╭──

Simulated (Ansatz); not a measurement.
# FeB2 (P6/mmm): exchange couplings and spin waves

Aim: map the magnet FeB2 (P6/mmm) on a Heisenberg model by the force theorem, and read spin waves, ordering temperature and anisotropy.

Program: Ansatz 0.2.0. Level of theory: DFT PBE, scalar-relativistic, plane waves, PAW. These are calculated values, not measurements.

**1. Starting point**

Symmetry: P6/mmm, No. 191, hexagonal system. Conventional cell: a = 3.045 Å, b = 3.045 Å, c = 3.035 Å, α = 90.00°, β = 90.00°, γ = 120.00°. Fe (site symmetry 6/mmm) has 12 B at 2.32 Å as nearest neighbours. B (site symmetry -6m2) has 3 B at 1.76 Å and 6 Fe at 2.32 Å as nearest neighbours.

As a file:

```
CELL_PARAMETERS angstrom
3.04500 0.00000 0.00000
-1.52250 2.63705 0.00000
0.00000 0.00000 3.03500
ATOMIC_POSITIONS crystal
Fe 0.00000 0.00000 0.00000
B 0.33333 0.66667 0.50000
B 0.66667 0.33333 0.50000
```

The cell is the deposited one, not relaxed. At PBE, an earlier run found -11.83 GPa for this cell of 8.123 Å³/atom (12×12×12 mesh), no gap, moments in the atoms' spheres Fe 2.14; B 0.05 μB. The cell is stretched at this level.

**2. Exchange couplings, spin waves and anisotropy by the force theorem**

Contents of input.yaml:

╰──

• [Assignment]:
Give the lines again, exactly as they stand, from the beginning of the data through the line with "the force theorem**".

• [Response box]:
Simulated (Ansatz); not a measurement.
# FeB2 (P6/mmm): exchange couplings and spin waves

Aim: map the magnet FeB2 (P6/mmm) on a Heisenberg model by the force theorem, and read spin waves, ordering temperature and anisotropy.

Program: Ansatz 0.2.0. Level of theory: DFT PBE, scalar-relativistic, plane waves, PAW. These are calculated values, not measurements.

**1. Starting point**

Symmetry: P6/mmm, No. 191, hexagonal system. Conventional cell: a = 3.045 Å, b = 3.045 Å, c = 3.035 Å, α = 90.00°, β = 90.00°, γ = 120.00°. Fe (site symmetry 6/mmm) has 12 B at 2.32 Å as nearest neighbours. B (site symmetry -6m2) has 3 B at 1.76 Å and 6 Fe at 2.32 Å as nearest neighbours.

As a file:

```
CELL_PARAMETERS angstrom
3.04500 0.00000 0.00000
-1.52250 2.63705 0.00000
0.00000 0.00000 3.03500
ATOMIC_POSITIONS crystal
Fe 0.00000 0.00000 0.00000
B 0.33333 0.66667 0.50000
B 0.66667 0.33333 0.50000
```

The cell is the deposited one, not relaxed. At PBE, an earlier run found -11.83 GPa for this cell of 8.123 Å³/atom (12×12×12 mesh), no gap, moments in the atoms' spheres Fe 2.14; B 0.05 μB. The cell is stretched at this level.

**2. Exchange couplings, spin waves and anisotropy by the force theorem**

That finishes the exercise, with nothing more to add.